◆ **Extracted data**:
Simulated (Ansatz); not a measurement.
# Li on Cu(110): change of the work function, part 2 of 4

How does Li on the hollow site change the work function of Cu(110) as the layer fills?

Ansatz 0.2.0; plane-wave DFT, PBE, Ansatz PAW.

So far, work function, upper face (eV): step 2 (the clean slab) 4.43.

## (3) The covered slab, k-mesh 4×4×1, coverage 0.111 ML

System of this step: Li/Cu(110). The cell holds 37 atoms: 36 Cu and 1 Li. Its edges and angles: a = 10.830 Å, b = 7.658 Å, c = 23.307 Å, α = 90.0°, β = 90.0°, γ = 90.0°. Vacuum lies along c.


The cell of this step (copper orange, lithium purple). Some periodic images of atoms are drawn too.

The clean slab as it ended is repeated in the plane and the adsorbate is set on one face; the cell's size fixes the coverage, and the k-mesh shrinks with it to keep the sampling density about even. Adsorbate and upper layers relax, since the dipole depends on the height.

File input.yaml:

◆ **Assigned task**: At the first line of the material above, start reproducing each line exactly, and end with the line that holds "The clean slab as", adding nothing.

◆ **Task solution**:
Simulated (Ansatz); not a measurement.
# Li on Cu(110): change of the work function, part 2 of 4

How does Li on the hollow site change the work function of Cu(110) as the layer fills?

Ansatz 0.2.0; plane-wave DFT, PBE, Ansatz PAW.

So far, work function, upper face (eV): step 2 (the clean slab) 4.43.

## (3) The covered slab, k-mesh 4×4×1, coverage 0.111 ML

System of this step: Li/Cu(110). The cell holds 37 atoms: 36 Cu and 1 Li. Its edges and angles: a = 10.830 Å, b = 7.658 Å, c = 23.307 Å, α = 90.0°, β = 90.0°, γ = 90.0°. Vacuum lies along c.


The cell of this step (copper orange, lithium purple). Some periodic images of atoms are drawn too.

The clean slab as it ended is repeated in the plane and the adsorbate is set on one face; the cell's size fixes the coverage, and the k-mesh shrinks with it to keep the sampling density about even. Adsorbate and upper layers relax, since the dipole depends on the height.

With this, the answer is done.